Start of Block

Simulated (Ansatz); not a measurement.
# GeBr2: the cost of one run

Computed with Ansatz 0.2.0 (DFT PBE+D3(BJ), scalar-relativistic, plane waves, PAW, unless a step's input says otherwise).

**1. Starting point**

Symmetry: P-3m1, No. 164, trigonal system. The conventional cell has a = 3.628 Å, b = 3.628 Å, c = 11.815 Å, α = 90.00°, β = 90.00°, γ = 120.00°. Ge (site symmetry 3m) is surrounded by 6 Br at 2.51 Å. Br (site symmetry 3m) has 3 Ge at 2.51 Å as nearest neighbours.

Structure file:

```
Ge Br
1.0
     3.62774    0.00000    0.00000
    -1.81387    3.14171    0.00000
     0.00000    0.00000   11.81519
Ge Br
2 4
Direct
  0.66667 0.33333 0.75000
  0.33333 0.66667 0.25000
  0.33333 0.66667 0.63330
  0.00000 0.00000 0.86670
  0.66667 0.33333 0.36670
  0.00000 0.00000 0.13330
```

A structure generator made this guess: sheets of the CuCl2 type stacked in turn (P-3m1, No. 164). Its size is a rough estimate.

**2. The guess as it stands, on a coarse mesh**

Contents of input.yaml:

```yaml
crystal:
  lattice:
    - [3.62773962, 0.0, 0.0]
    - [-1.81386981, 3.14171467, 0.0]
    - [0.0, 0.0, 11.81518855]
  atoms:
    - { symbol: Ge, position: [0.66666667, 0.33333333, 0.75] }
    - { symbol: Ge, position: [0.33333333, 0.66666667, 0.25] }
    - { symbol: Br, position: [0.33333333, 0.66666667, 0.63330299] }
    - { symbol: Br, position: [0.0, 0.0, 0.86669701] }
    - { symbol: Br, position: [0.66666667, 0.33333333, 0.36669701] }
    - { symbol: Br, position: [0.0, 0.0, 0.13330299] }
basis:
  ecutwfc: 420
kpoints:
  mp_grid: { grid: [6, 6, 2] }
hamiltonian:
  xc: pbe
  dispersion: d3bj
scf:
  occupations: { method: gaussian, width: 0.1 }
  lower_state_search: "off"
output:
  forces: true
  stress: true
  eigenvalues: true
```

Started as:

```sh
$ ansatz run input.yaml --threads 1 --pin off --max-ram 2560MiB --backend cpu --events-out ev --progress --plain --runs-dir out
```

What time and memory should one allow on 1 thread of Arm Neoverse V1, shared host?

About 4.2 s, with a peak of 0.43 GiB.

End of Block

= Assigned task =
Would you please copy, word for word, everything above from the line containing "Symmetry: P-3m1, No." down to the line containing "What time and", those two lines included?

= Expected answer =
Symmetry: P-3m1, No. 164, trigonal system. The conventional cell has a = 3.628 Å, b = 3.628 Å, c = 11.815 Å, α = 90.00°, β = 90.00°, γ = 120.00°. Ge (site symmetry 3m) is surrounded by 6 Br at 2.51 Å. Br (site symmetry 3m) has 3 Ge at 2.51 Å as nearest neighbours.

Structure file:

```
Ge Br
1.0
     3.62774    0.00000    0.00000
    -1.81387    3.14171    0.00000
     0.00000    0.00000   11.81519
Ge Br
2 4
Direct
  0.66667 0.33333 0.75000
  0.33333 0.66667 0.25000
  0.33333 0.66667 0.63330
  0.00000 0.00000 0.86670
  0.66667 0.33333 0.36670
  0.00000 0.00000 0.13330
```

A structure generator made this guess: sheets of the CuCl2 type stacked in turn (P-3m1, No. 164). Its size is a rough estimate.

**2. The guess as it stands, on a coarse mesh**

Contents of input.yaml:

```yaml
crystal:
  lattice:
    - [3.62773962, 0.0, 0.0]
    - [-1.81386981, 3.14171467, 0.0]
    - [0.0, 0.0, 11.81518855]
  atoms:
    - { symbol: Ge, position: [0.66666667, 0.33333333, 0.75] }
    - { symbol: Ge, position: [0.33333333, 0.66666667, 0.25] }
    - { symbol: Br, position: [0.33333333, 0.66666667, 0.63330299] }
    - { symbol: Br, position: [0.0, 0.0, 0.86669701] }
    - { symbol: Br, position: [0.66666667, 0.33333333, 0.36669701] }
    - { symbol: Br, position: [0.0, 0.0, 0.13330299] }
basis:
  ecutwfc: 420
kpoints:
  mp_grid: { grid: [6, 6, 2] }
hamiltonian:
  xc: pbe
  dispersion: d3bj
scf:
  occupations: { method: gaussian, width: 0.1 }
  lower_state_search: "off"
output:
  forces: true
  stress: true
  eigenvalues: true
```

Started as:

```sh
$ ansatz run input.yaml --threads 1 --pin off --max-ram 2560MiB --backend cpu --events-out ev --progress --plain --runs-dir out
```

What time and memory should one allow on 1 thread of Arm Neoverse V1, shared host?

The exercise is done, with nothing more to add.